■ REQUIREMENT
This exercise calls for printing every record exactly once more.

■ STORED DATA
-=-=-=-=-

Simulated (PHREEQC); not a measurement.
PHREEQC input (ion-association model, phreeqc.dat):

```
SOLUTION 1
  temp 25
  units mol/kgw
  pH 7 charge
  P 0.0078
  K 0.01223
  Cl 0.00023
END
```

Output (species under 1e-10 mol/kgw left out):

-=-=-=-=-

■ ANSWER SECTION
Simulated (PHREEQC); not a measurement.
PHREEQC input (ion-association model, phreeqc.dat):

```
SOLUTION 1
  temp 25
  units mol/kgw
  pH 7 charge
  P 0.0078
  K 0.01223
  Cl 0.00023
END
```

Output (species under 1e-10 mol/kgw left out):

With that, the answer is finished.